Assignment: Please transcribe all of the records precisely.

Entries supplied:
▶
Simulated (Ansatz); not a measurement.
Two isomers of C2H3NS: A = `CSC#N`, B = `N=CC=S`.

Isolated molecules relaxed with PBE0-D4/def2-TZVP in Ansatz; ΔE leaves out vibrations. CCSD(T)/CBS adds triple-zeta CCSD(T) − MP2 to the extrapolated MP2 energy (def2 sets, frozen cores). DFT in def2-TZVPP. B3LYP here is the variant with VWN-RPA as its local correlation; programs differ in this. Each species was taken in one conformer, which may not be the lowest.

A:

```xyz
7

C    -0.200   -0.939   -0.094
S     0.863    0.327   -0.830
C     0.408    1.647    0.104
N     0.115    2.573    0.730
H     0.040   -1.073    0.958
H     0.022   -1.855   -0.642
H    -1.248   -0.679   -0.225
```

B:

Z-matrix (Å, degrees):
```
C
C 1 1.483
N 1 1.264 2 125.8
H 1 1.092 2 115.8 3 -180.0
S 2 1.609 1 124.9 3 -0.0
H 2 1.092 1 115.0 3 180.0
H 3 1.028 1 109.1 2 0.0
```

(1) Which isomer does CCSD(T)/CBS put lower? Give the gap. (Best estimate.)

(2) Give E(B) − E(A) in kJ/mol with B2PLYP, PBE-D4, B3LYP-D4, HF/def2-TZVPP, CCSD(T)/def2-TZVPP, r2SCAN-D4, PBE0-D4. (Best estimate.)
◀

Task result:
Simulated (Ansatz); not a measurement.
Two isomers of C2H3NS: A = `CSC#N`, B = `N=CC=S`.

Isolated molecules relaxed with PBE0-D4/def2-TZVP in Ansatz; ΔE leaves out vibrations. CCSD(T)/CBS adds triple-zeta CCSD(T) − MP2 to the extrapolated MP2 energy (def2 sets, frozen cores). DFT in def2-TZVPP. B3LYP here is the variant with VWN-RPA as its local correlation; programs differ in this. Each species was taken in one conformer, which may not be the lowest.

A:

```xyz
7

C    -0.200   -0.939   -0.094
S     0.863    0.327   -0.830
C     0.408    1.647    0.104
N     0.115    2.573    0.730
H     0.040   -1.073    0.958
H     0.022   -1.855   -0.642
H    -1.248   -0.679   -0.225
```

B:

Z-matrix (Å, degrees):
```
C
C 1 1.483
N 1 1.264 2 125.8
H 1 1.092 2 115.8 3 -180.0
S 2 1.609 1 124.9 3 -0.0
H 2 1.092 1 115.0 3 180.0
H 3 1.028 1 109.1 2 0.0
```

(1) Which isomer does CCSD(T)/CBS put lower? Give the gap. (Best estimate.)

(2) Give E(B) − E(A) in kJ/mol with B2PLYP, PBE-D4, B3LYP-D4, HF/def2-TZVPP, CCSD(T)/def2-TZVPP, r2SCAN-D4, PBE0-D4. (Best estimate.)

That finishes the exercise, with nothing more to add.